▶ _Records shown_
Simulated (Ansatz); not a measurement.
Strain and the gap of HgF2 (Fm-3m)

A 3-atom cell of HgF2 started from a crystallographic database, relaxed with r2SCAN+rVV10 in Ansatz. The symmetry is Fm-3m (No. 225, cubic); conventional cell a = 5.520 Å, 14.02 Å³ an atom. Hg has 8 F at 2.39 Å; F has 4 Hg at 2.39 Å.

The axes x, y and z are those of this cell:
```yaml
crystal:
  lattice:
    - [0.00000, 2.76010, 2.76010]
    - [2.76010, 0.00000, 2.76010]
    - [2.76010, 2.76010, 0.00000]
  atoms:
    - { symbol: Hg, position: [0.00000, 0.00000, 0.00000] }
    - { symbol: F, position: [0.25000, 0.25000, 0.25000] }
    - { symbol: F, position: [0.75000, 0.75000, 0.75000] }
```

▶ _Required action_
Your reply needs to reproduce all of the listing exactly.

▶ _Task response_
Simulated (Ansatz); not a measurement.
Strain and the gap of HgF2 (Fm-3m)

A 3-atom cell of HgF2 started from a crystallographic database, relaxed with r2SCAN+rVV10 in Ansatz. The symmetry is Fm-3m (No. 225, cubic); conventional cell a = 5.520 Å, 14.02 Å³ an atom. Hg has 8 F at 2.39 Å; F has 4 Hg at 2.39 Å.

The axes x, y and z are those of this cell:
```yaml
crystal:
  lattice:
    - [0.00000, 2.76010, 2.76010]
    - [2.76010, 0.00000, 2.76010]
    - [2.76010, 2.76010, 0.00000]
  atoms:
    - { symbol: Hg, position: [0.00000, 0.00000, 0.00000] }
    - { symbol: F, position: [0.25000, 0.25000, 0.25000] }
    - { symbol: F, position: [0.75000, 0.75000, 0.75000] }
```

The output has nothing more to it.